□ □ □ □ □

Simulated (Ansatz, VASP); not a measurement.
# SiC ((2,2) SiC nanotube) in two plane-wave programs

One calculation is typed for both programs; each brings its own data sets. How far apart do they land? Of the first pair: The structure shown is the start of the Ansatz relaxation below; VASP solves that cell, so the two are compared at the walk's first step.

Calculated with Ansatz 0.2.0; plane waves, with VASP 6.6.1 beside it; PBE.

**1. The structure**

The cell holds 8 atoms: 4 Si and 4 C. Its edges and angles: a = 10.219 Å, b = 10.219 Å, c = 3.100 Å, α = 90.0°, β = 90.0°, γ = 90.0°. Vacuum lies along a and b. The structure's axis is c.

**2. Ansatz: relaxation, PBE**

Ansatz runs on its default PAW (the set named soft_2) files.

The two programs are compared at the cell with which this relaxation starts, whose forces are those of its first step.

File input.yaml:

□ □ □ □ □

### EXERCISE
Only one part of the material above is to be transcribed, namely the lines starting with the line that has "The cell holds" and going on through the line that has "The two programs", exactly as they stand.

### RESPONSE BOX
The cell holds 8 atoms: 4 Si and 4 C. Its edges and angles: a = 10.219 Å, b = 10.219 Å, c = 3.100 Å, α = 90.0°, β = 90.0°, γ = 90.0°. Vacuum lies along a and b. The structure's axis is c.

**2. Ansatz: relaxation, PBE**

Ansatz runs on its default PAW (the set named soft_2) files.

The two programs are compared at the cell with which this relaxation starts, whose forces are those of its first step.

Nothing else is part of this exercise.